» Activity: Each line of the data must be reproduced as it appears.

*** Opening of Data for review ***

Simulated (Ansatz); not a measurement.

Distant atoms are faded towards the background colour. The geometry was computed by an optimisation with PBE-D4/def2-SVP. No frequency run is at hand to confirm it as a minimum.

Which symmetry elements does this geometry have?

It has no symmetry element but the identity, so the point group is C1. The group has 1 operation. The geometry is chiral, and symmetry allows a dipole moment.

*** Close of Data for review ***

» Your solution:
Simulated (Ansatz); not a measurement.

Distant atoms are faded towards the background colour. The geometry was computed by an optimisation with PBE-D4/def2-SVP. No frequency run is at hand to confirm it as a minimum.

Which symmetry elements does this geometry have?

It has no symmetry element but the identity, so the point group is C1. The group has 1 operation. The geometry is chiral, and symmetry allows a dipole moment.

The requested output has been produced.